### Required action
Each entry must be returned exactly. None may be omitted.

### Material shown
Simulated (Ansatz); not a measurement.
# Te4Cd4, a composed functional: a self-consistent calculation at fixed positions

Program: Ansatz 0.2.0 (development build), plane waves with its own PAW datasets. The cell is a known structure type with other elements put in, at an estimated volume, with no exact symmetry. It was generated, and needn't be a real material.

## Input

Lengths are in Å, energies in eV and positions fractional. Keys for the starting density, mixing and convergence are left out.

### Response area
Simulated (Ansatz); not a measurement.
# Te4Cd4, a composed functional: a self-consistent calculation at fixed positions

Program: Ansatz 0.2.0 (development build), plane waves with its own PAW datasets. The cell is a known structure type with other elements put in, at an estimated volume, with no exact symmetry. It was generated, and needn't be a real material.

## Input

Lengths are in Å, energies in eV and positions fractional. Keys for the starting density, mixing and convergence are left out.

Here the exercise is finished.